Assignment:
Repeat, line for line, the entries below from the first line to the line containing "Symmetry: Pm-3m, No.", counting both ends.

---------- Dataset content

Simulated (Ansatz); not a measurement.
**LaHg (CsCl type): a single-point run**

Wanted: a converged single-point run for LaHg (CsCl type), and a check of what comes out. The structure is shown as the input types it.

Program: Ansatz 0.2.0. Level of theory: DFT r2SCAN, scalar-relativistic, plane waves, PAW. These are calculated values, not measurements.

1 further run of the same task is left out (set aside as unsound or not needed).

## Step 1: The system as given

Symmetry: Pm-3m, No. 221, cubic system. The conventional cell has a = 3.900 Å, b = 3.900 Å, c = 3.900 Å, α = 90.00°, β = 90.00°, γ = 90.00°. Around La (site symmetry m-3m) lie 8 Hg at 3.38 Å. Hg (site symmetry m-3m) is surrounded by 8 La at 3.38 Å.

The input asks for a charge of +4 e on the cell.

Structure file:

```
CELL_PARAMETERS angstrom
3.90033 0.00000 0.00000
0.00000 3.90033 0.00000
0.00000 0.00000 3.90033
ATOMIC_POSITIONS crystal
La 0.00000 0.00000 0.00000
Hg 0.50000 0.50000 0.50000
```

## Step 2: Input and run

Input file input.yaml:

--------------------

Worked solution:
Simulated (Ansatz); not a measurement.
**LaHg (CsCl type): a single-point run**

Wanted: a converged single-point run for LaHg (CsCl type), and a check of what comes out. The structure is shown as the input types it.

Program: Ansatz 0.2.0. Level of theory: DFT r2SCAN, scalar-relativistic, plane waves, PAW. These are calculated values, not measurements.

1 further run of the same task is left out (set aside as unsound or not needed).

## Step 1: The system as given

Symmetry: Pm-3m, No. 221, cubic system. The conventional cell has a = 3.900 Å, b = 3.900 Å, c = 3.900 Å, α = 90.00°, β = 90.00°, γ = 90.00°. Around La (site symmetry m-3m) lie 8 Hg at 3.38 Å. Hg (site symmetry m-3m) is surrounded by 8 La at 3.38 Å.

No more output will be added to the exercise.